_Supplied records:_
--------------------------------------------------

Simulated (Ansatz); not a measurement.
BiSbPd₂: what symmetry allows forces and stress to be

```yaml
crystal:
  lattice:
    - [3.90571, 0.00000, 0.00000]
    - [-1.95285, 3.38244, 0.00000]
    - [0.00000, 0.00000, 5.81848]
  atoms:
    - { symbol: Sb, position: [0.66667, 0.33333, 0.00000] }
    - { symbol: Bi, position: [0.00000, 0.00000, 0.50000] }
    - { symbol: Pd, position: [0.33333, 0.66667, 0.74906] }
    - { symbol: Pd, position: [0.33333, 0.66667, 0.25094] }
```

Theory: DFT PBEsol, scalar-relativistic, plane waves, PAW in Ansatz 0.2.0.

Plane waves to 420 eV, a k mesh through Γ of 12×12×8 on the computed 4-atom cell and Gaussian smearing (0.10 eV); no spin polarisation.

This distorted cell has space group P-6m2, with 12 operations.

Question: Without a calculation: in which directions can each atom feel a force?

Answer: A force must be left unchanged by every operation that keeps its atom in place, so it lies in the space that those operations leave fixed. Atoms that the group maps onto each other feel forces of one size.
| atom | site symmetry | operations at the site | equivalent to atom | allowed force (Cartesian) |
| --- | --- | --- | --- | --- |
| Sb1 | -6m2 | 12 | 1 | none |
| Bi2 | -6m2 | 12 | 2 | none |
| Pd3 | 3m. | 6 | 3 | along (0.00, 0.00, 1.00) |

--------------------------------------------------

_Exercise:_ Each line from the first line of the listing through the line with "12 | 2 | none |" must be output exactly, both ends included, and no other line may appear.

_Task answer:_
Simulated (Ansatz); not a measurement.
BiSbPd₂: what symmetry allows forces and stress to be

```yaml
crystal:
  lattice:
    - [3.90571, 0.00000, 0.00000]
    - [-1.95285, 3.38244, 0.00000]
    - [0.00000, 0.00000, 5.81848]
  atoms:
    - { symbol: Sb, position: [0.66667, 0.33333, 0.00000] }
    - { symbol: Bi, position: [0.00000, 0.00000, 0.50000] }
    - { symbol: Pd, position: [0.33333, 0.66667, 0.74906] }
    - { symbol: Pd, position: [0.33333, 0.66667, 0.25094] }
```

Theory: DFT PBEsol, scalar-relativistic, plane waves, PAW in Ansatz 0.2.0.

Plane waves to 420 eV, a k mesh through Γ of 12×12×8 on the computed 4-atom cell and Gaussian smearing (0.10 eV); no spin polarisation.

This distorted cell has space group P-6m2, with 12 operations.

Question: Without a calculation: in which directions can each atom feel a force?

Answer: A force must be left unchanged by every operation that keeps its atom in place, so it lies in the space that those operations leave fixed. Atoms that the group maps onto each other feel forces of one size.
| atom | site symmetry | operations at the site | equivalent to atom | allowed force (Cartesian) |
| --- | --- | --- | --- | --- |
| Sb1 | -6m2 | 12 | 1 | none |
| Bi2 | -6m2 | 12 | 2 | none |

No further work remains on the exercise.